··· Supplied material

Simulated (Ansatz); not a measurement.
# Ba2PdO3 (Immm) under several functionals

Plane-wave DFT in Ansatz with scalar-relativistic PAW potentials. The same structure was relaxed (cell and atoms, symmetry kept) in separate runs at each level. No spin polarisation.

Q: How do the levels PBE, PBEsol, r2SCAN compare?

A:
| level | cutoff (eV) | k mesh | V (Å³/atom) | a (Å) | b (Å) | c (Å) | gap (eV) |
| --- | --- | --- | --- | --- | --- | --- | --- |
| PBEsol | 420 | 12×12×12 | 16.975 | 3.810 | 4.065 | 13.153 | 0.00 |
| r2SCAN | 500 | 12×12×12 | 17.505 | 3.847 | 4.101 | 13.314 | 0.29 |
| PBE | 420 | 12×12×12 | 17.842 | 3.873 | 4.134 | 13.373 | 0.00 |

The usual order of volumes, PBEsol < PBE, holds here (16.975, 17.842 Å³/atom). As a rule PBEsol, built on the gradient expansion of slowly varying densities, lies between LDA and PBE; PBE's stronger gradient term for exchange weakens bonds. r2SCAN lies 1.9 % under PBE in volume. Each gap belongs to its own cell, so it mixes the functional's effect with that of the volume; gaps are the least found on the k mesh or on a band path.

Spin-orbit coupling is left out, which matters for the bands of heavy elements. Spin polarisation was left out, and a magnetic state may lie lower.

······

Repeat, character for character, the lines of the material above from the line with "# Ba2PdO3 (Immm) under several functionals" through the line with "The usual order".

__Exercise output__
# Ba2PdO3 (Immm) under several functionals

Plane-wave DFT in Ansatz with scalar-relativistic PAW potentials. The same structure was relaxed (cell and atoms, symmetry kept) in separate runs at each level. No spin polarisation.

Q: How do the levels PBE, PBEsol, r2SCAN compare?

A:
| level | cutoff (eV) | k mesh | V (Å³/atom) | a (Å) | b (Å) | c (Å) | gap (eV) |
| --- | --- | --- | --- | --- | --- | --- | --- |
| PBEsol | 420 | 12×12×12 | 16.975 | 3.810 | 4.065 | 13.153 | 0.00 |
| r2SCAN | 500 | 12×12×12 | 17.505 | 3.847 | 4.101 | 13.314 | 0.29 |
| PBE | 420 | 12×12×12 | 17.842 | 3.873 | 4.134 | 13.373 | 0.00 |

The usual order of volumes, PBEsol < PBE, holds here (16.975, 17.842 Å³/atom). As a rule PBEsol, built on the gradient expansion of slowly varying densities, lies between LDA and PBE; PBE's stronger gradient term for exchange weakens bonds. r2SCAN lies 1.9 % under PBE in volume. Each gap belongs to its own cell, so it mixes the functional's effect with that of the volume; gaps are the least found on the k mesh or on a band path.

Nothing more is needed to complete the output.